**WORK REQUEST**.
The listing is to be duplicated in full, exactly as written.

**RECORDS SUPPLIED**.
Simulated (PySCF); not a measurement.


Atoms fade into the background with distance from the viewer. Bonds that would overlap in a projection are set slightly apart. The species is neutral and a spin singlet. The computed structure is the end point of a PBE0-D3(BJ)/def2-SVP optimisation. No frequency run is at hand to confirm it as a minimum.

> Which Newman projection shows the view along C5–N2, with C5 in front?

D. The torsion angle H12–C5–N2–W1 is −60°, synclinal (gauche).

**SOLUTION**.
Simulated (PySCF); not a measurement.


Atoms fade into the background with distance from the viewer. Bonds that would overlap in a projection are set slightly apart. The species is neutral and a spin singlet. The computed structure is the end point of a PBE0-D3(BJ)/def2-SVP optimisation. No frequency run is at hand to confirm it as a minimum.

> Which Newman projection shows the view along C5–N2, with C5 in front?

D. The torsion angle H12–C5–N2–W1 is −60°, synclinal (gauche).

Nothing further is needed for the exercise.